▶ [EXERCISE]:
The goal is to restate all of the records below word for word.

▶ [MATERIAL PROVIDED]:
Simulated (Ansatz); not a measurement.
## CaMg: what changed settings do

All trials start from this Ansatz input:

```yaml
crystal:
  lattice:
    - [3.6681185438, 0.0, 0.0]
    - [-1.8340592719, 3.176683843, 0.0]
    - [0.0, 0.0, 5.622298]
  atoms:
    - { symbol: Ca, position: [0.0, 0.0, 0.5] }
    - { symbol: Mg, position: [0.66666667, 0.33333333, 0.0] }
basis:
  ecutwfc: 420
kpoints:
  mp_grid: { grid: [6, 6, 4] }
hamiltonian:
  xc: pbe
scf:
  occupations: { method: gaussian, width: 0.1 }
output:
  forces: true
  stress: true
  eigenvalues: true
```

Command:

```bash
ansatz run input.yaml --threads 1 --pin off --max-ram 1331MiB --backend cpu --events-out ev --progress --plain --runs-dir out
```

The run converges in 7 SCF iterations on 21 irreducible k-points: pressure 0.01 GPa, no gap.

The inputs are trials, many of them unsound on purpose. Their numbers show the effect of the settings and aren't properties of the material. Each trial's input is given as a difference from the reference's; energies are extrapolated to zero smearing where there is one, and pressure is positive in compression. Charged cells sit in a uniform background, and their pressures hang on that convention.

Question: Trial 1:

▶ [ANSWER BOX]:
Simulated (Ansatz); not a measurement.
## CaMg: what changed settings do

All trials start from this Ansatz input:

```yaml
crystal:
  lattice:
    - [3.6681185438, 0.0, 0.0]
    - [-1.8340592719, 3.176683843, 0.0]
    - [0.0, 0.0, 5.622298]
  atoms:
    - { symbol: Ca, position: [0.0, 0.0, 0.5] }
    - { symbol: Mg, position: [0.66666667, 0.33333333, 0.0] }
basis:
  ecutwfc: 420
kpoints:
  mp_grid: { grid: [6, 6, 4] }
hamiltonian:
  xc: pbe
scf:
  occupations: { method: gaussian, width: 0.1 }
output:
  forces: true
  stress: true
  eigenvalues: true
```

Command:

```bash
ansatz run input.yaml --threads 1 --pin off --max-ram 1331MiB --backend cpu --events-out ev --progress --plain --runs-dir out
```

The run converges in 7 SCF iterations on 21 irreducible k-points: pressure 0.01 GPa, no gap.

The inputs are trials, many of them unsound on purpose. Their numbers show the effect of the settings and aren't properties of the material. Each trial's input is given as a difference from the reference's; energies are extrapolated to zero smearing where there is one, and pressure is positive in compression. Charged cells sit in a uniform background, and their pressures hang on that convention.

Question: Trial 1:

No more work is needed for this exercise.